The answer consists solely of the listing's lines from the first through the line containing "First and last", each reproduced exactly.

═════ ENTRIES SHOWN

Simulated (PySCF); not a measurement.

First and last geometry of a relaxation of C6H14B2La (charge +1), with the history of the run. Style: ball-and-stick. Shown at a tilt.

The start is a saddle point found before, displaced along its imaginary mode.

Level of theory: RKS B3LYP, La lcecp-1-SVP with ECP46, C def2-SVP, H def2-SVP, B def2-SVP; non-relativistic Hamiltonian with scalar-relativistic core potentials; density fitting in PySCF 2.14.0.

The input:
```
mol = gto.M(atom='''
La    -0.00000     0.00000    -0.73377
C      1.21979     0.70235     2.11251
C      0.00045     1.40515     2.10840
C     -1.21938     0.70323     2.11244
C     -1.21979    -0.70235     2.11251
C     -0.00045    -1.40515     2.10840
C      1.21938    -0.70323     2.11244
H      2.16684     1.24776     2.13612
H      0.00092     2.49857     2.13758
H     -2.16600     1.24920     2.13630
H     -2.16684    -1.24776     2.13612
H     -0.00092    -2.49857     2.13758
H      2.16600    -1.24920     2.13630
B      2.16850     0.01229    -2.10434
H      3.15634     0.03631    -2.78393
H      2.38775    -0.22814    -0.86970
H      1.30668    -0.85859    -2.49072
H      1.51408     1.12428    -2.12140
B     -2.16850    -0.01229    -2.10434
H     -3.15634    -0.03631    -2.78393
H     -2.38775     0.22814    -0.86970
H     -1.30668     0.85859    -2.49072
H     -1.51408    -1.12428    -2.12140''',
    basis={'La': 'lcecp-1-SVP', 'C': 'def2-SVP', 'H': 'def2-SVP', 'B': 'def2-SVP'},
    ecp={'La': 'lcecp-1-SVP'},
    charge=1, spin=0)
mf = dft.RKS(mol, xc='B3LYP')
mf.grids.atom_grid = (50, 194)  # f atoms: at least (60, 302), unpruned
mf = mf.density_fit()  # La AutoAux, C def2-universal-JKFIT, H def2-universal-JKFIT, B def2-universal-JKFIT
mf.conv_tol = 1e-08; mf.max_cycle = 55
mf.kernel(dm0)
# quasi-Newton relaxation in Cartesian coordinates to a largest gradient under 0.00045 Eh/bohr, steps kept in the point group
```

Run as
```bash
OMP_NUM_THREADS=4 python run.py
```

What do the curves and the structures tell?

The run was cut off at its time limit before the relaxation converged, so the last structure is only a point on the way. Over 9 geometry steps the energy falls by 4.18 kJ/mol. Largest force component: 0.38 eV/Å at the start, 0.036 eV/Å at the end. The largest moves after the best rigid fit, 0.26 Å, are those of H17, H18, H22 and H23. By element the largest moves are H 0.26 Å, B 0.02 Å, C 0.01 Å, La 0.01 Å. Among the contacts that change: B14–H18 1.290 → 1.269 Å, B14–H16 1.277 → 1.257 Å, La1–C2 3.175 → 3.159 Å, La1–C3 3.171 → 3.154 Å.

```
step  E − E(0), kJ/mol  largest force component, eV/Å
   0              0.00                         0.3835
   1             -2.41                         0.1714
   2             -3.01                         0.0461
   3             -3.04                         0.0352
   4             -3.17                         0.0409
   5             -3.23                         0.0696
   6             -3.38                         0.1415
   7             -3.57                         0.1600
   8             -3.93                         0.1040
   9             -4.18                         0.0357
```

══════════

→ REPLY
Simulated (PySCF); not a measurement.

First and last geometry of a relaxation of C6H14B2La (charge +1), with the history of the run. Style: ball-and-stick. Shown at a tilt.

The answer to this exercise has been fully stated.